ASSIGNMENT: Among the entries below, find the line with "element is X?", then quote it and each following line up to and including the line with "The start was", and nothing else.

PROVIDED INFORMATION:
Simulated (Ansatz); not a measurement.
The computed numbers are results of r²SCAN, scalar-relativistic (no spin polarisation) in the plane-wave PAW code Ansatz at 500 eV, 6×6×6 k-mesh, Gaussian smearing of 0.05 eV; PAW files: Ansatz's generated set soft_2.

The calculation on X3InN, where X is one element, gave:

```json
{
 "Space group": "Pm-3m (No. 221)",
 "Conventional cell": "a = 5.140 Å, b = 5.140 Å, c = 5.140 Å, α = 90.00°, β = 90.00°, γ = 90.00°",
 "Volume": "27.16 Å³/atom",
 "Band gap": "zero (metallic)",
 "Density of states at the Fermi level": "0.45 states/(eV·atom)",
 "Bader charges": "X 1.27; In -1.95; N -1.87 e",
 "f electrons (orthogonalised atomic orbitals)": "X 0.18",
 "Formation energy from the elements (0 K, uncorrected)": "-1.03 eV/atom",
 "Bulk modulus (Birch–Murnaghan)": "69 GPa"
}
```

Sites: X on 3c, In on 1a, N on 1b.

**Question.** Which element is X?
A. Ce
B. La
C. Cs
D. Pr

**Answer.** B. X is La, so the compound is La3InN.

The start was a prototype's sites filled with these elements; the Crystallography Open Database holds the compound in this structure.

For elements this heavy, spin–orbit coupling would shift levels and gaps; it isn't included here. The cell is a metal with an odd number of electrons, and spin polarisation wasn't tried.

YOUR SOLUTION:
**Question.** Which element is X?
A. Ce
B. La
C. Cs
D. Pr

**Answer.** B. X is La, so the compound is La3InN.

The start was a prototype's sites filled with these elements; the Crystallography Open Database holds the compound in this structure.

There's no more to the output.